+ + + +
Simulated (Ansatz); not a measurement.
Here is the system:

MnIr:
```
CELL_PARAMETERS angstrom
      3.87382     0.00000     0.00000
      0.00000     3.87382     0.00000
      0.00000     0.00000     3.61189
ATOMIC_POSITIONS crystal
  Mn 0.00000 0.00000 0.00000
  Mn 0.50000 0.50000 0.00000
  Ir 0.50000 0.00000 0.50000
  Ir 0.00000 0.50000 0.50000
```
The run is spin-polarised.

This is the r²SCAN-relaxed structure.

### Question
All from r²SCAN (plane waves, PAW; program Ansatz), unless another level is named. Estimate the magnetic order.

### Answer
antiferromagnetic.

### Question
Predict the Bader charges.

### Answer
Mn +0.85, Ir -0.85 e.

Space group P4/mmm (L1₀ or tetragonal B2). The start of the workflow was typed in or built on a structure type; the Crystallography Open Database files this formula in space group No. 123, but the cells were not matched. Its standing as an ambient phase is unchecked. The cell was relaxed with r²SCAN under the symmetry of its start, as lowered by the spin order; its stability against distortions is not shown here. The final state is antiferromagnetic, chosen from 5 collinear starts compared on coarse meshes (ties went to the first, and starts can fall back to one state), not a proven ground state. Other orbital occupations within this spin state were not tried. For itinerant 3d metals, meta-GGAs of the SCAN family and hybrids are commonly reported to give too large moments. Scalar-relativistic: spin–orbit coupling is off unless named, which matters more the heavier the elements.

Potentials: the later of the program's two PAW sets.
+ + + +

Copy the lines from the start of the data verbatim, stopping after the line containing "Mn +0.85, Ir -0.85 e.".

Simulated (Ansatz); not a measurement.
Here is the system:

MnIr:
```
CELL_PARAMETERS angstrom
      3.87382     0.00000     0.00000
      0.00000     3.87382     0.00000
      0.00000     0.00000     3.61189
ATOMIC_POSITIONS crystal
  Mn 0.00000 0.00000 0.00000
  Mn 0.50000 0.50000 0.00000
  Ir 0.50000 0.00000 0.50000
  Ir 0.00000 0.50000 0.50000
```
The run is spin-polarised.

This is the r²SCAN-relaxed structure.

### Question
All from r²SCAN (plane waves, PAW; program Ansatz), unless another level is named. Estimate the magnetic order.

### Answer
antiferromagnetic.

### Question
Predict the Bader charges.

### Answer
Mn +0.85, Ir -0.85 e.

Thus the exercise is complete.